INFORMATION GIVEN Block Start

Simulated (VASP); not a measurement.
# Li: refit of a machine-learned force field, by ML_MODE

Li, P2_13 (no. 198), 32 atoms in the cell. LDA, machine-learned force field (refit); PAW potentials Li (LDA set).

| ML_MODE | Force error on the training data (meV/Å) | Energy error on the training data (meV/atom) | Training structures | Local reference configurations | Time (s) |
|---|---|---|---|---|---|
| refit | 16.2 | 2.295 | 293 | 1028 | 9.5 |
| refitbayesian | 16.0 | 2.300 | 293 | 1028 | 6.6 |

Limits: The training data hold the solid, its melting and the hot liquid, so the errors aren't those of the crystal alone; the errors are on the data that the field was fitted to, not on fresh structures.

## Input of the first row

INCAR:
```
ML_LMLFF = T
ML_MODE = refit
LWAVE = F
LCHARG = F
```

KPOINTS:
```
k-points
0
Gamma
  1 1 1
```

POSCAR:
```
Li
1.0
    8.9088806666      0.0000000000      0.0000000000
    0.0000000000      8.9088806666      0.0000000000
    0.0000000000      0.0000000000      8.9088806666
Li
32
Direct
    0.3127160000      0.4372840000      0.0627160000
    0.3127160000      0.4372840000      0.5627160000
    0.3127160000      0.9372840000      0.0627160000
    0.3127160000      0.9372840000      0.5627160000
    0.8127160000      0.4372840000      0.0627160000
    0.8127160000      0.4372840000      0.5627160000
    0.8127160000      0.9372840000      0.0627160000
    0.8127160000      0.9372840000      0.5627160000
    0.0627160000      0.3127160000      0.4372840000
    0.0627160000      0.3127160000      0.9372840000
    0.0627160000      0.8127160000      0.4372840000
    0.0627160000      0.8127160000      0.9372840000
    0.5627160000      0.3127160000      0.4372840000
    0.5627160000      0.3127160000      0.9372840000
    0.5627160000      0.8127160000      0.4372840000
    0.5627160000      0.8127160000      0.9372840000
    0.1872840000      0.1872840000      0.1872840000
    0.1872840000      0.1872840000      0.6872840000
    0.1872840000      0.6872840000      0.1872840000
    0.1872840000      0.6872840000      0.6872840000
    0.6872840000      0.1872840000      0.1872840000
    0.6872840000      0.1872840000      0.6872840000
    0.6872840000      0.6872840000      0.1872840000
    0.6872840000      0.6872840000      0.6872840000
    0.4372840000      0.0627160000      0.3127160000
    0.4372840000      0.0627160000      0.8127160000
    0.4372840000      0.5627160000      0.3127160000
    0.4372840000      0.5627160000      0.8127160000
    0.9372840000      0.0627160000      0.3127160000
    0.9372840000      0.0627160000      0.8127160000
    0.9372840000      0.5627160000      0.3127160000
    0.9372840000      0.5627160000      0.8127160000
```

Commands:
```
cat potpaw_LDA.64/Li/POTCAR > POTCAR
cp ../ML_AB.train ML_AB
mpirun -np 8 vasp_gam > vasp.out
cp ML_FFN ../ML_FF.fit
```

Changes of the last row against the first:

INFORMATION GIVEN Block End

__ACTIVITY__.
Print the first line of the records above and each line after it, exactly, through the line with "Li, P2_13 (no.".

__WRITTEN RESPONSE__.
Simulated (VASP); not a measurement.
# Li: refit of a machine-learned force field, by ML_MODE

Li, P2_13 (no. 198), 32 atoms in the cell. LDA, machine-learned force field (refit); PAW potentials Li (LDA set).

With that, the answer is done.